- _Task item_
Set down the lines of the data exactly, starting at the first and stopping after the line containing "A: Closest RPA".

##########
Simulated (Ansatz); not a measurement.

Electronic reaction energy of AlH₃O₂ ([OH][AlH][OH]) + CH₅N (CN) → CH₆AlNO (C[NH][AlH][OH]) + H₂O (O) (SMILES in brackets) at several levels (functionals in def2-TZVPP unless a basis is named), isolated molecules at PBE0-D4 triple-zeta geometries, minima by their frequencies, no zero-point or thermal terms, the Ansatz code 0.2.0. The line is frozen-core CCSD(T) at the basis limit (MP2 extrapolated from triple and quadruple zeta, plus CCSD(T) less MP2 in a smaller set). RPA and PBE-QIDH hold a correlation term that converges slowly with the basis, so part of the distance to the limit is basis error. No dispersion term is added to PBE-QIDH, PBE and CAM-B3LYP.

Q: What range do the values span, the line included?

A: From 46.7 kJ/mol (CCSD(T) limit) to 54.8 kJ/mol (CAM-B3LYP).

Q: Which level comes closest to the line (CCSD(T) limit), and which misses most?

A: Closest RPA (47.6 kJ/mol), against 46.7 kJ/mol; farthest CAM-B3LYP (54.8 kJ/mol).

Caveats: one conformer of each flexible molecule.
##########

- _Written answer_
Simulated (Ansatz); not a measurement.

Electronic reaction energy of AlH₃O₂ ([OH][AlH][OH]) + CH₅N (CN) → CH₆AlNO (C[NH][AlH][OH]) + H₂O (O) (SMILES in brackets) at several levels (functionals in def2-TZVPP unless a basis is named), isolated molecules at PBE0-D4 triple-zeta geometries, minima by their frequencies, no zero-point or thermal terms, the Ansatz code 0.2.0. The line is frozen-core CCSD(T) at the basis limit (MP2 extrapolated from triple and quadruple zeta, plus CCSD(T) less MP2 in a smaller set). RPA and PBE-QIDH hold a correlation term that converges slowly with the basis, so part of the distance to the limit is basis error. No dispersion term is added to PBE-QIDH, PBE and CAM-B3LYP.

Q: What range do the values span, the line included?

A: From 46.7 kJ/mol (CCSD(T) limit) to 54.8 kJ/mol (CAM-B3LYP).

Q: Which level comes closest to the line (CCSD(T) limit), and which misses most?

A: Closest RPA (47.6 kJ/mol), against 46.7 kJ/mol; farthest CAM-B3LYP (54.8 kJ/mol).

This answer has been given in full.